◇ ◇ ◇ ◇

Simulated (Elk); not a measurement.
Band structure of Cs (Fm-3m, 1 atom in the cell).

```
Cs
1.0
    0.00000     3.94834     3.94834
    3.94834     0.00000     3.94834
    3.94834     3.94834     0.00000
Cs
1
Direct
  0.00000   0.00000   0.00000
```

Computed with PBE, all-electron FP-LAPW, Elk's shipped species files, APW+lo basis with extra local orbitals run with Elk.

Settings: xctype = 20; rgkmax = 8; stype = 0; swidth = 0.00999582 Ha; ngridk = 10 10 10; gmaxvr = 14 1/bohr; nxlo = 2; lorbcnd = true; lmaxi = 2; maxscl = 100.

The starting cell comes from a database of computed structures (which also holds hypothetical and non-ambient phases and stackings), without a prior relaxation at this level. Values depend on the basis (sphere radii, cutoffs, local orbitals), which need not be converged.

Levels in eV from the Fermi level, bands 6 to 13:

◇ ◇ ◇ ◇

## Assignment
From the data above, extract every line in its exact form.

## Your solution
Simulated (Elk); not a measurement.
Band structure of Cs (Fm-3m, 1 atom in the cell).

```
Cs
1.0
    0.00000     3.94834     3.94834
    3.94834     0.00000     3.94834
    3.94834     3.94834     0.00000
Cs
1
Direct
  0.00000   0.00000   0.00000
```

Computed with PBE, all-electron FP-LAPW, Elk's shipped species files, APW+lo basis with extra local orbitals run with Elk.

Settings: xctype = 20; rgkmax = 8; stype = 0; swidth = 0.00999582 Ha; ngridk = 10 10 10; gmaxvr = 14 1/bohr; nxlo = 2; lorbcnd = true; lmaxi = 2; maxscl = 100.

The starting cell comes from a database of computed structures (which also holds hypothetical and non-ambient phases and stackings), without a prior relaxation at this level. Values depend on the basis (sphere radii, cutoffs, local orbitals), which need not be converged.

Levels in eV from the Fermi level, bands 6 to 13:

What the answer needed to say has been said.